● **DATASET RECORDS**:
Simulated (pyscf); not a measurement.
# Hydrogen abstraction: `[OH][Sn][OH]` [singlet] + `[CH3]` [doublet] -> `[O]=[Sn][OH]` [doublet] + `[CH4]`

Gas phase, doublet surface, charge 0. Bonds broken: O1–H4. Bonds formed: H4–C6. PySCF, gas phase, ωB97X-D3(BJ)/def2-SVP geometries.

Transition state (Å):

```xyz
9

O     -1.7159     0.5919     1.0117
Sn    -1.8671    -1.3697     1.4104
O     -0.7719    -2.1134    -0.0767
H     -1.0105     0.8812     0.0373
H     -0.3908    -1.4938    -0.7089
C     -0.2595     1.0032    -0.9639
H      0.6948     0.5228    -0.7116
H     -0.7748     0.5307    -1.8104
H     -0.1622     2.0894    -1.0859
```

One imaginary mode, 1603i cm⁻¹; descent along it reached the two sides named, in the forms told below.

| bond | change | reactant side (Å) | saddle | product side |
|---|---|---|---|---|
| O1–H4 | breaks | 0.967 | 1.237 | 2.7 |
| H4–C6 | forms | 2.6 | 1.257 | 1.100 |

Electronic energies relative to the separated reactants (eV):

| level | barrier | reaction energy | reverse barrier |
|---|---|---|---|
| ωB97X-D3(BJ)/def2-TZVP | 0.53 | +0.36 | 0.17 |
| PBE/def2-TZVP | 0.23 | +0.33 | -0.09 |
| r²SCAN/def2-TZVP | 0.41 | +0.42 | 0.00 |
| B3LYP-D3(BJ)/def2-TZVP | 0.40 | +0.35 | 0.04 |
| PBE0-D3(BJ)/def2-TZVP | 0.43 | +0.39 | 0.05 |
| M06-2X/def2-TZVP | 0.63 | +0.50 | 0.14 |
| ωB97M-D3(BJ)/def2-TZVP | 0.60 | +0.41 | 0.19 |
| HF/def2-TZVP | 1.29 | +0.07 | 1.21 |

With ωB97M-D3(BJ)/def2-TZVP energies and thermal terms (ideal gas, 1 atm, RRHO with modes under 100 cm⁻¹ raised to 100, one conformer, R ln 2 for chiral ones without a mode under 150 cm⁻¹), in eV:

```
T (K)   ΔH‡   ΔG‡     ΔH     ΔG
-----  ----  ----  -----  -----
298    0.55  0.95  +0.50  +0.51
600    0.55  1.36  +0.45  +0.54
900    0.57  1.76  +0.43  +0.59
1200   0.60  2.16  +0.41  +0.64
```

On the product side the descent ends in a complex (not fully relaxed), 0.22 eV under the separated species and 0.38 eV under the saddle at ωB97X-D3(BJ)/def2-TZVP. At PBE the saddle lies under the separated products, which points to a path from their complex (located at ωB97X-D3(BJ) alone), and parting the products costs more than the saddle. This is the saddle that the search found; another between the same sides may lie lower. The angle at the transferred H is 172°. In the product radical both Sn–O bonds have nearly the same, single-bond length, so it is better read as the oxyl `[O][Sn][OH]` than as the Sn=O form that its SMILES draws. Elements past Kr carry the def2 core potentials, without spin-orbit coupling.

● **WORK TASK**:
Copy out each line of the material above, word for word, from the first down to the line containing "One imaginary mode, 1603i". Add nothing.

● **TASK ANSWER**:
Simulated (pyscf); not a measurement.
# Hydrogen abstraction: `[OH][Sn][OH]` [singlet] + `[CH3]` [doublet] -> `[O]=[Sn][OH]` [doublet] + `[CH4]`

Gas phase, doublet surface, charge 0. Bonds broken: O1–H4. Bonds formed: H4–C6. PySCF, gas phase, ωB97X-D3(BJ)/def2-SVP geometries.

Transition state (Å):

```xyz
9

O     -1.7159     0.5919     1.0117
Sn    -1.8671    -1.3697     1.4104
O     -0.7719    -2.1134    -0.0767
H     -1.0105     0.8812     0.0373
H     -0.3908    -1.4938    -0.7089
C     -0.2595     1.0032    -0.9639
H      0.6948     0.5228    -0.7116
H     -0.7748     0.5307    -1.8104
H     -0.1622     2.0894    -1.0859
```

One imaginary mode, 1603i cm⁻¹; descent along it reached the two sides named, in the forms told below.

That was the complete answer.